ACTIVITY:
Could you print the full listing below, keeping each line identical?

EXCERPTED RECORDS:
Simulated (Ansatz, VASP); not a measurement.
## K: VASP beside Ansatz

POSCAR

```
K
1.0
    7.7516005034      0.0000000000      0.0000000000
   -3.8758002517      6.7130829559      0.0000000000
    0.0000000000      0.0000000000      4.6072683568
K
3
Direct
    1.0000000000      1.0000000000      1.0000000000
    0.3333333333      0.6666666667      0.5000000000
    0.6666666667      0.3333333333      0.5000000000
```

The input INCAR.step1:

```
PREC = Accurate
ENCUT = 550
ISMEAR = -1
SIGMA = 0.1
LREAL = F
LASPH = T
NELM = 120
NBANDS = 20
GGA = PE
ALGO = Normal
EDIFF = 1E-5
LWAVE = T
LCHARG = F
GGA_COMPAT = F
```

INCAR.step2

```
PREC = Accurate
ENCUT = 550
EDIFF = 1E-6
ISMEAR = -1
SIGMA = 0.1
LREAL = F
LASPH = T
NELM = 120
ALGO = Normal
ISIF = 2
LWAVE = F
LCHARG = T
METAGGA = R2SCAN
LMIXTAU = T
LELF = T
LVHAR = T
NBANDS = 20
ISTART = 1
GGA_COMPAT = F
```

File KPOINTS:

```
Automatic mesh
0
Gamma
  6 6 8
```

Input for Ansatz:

EXERCISE RESULT:
Simulated (Ansatz, VASP); not a measurement.
## K: VASP beside Ansatz

POSCAR

```
K
1.0
    7.7516005034      0.0000000000      0.0000000000
   -3.8758002517      6.7130829559      0.0000000000
    0.0000000000      0.0000000000      4.6072683568
K
3
Direct
    1.0000000000      1.0000000000      1.0000000000
    0.3333333333      0.6666666667      0.5000000000
    0.6666666667      0.3333333333      0.5000000000
```

The input INCAR.step1:

```
PREC = Accurate
ENCUT = 550
ISMEAR = -1
SIGMA = 0.1
LREAL = F
LASPH = T
NELM = 120
NBANDS = 20
GGA = PE
ALGO = Normal
EDIFF = 1E-5
LWAVE = T
LCHARG = F
GGA_COMPAT = F
```

INCAR.step2

```
PREC = Accurate
ENCUT = 550
EDIFF = 1E-6
ISMEAR = -1
SIGMA = 0.1
LREAL = F
LASPH = T
NELM = 120
ALGO = Normal
ISIF = 2
LWAVE = F
LCHARG = T
METAGGA = R2SCAN
LMIXTAU = T
LELF = T
LVHAR = T
NBANDS = 20
ISTART = 1
GGA_COMPAT = F
```

File KPOINTS:

```
Automatic mesh
0
Gamma
  6 6 8
```

Input for Ansatz:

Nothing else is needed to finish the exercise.